-=-=-=-=-

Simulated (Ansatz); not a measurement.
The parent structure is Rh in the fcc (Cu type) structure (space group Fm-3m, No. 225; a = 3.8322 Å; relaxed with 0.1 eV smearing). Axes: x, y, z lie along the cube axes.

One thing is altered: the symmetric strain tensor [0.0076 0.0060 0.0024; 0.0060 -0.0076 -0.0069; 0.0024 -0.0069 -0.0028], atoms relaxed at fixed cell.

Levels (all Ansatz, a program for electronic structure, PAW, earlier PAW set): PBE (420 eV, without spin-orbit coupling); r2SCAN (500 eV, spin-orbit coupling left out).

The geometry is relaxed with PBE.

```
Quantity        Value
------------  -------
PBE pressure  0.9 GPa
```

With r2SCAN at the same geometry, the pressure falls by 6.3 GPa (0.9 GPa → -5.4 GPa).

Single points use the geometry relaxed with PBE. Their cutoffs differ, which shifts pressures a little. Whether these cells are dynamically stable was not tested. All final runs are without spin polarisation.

-=-=-=-=-

Nothing but an exact copy of the lines from the first one above through the line holding "With r2SCAN at" should be returned.

Simulated (Ansatz); not a measurement.
The parent structure is Rh in the fcc (Cu type) structure (space group Fm-3m, No. 225; a = 3.8322 Å; relaxed with 0.1 eV smearing). Axes: x, y, z lie along the cube axes.

One thing is altered: the symmetric strain tensor [0.0076 0.0060 0.0024; 0.0060 -0.0076 -0.0069; 0.0024 -0.0069 -0.0028], atoms relaxed at fixed cell.

Levels (all Ansatz, a program for electronic structure, PAW, earlier PAW set): PBE (420 eV, without spin-orbit coupling); r2SCAN (500 eV, spin-orbit coupling left out).

The geometry is relaxed with PBE.

```
Quantity        Value
------------  -------
PBE pressure  0.9 GPa
```

With r2SCAN at the same geometry, the pressure falls by 6.3 GPa (0.9 GPa → -5.4 GPa).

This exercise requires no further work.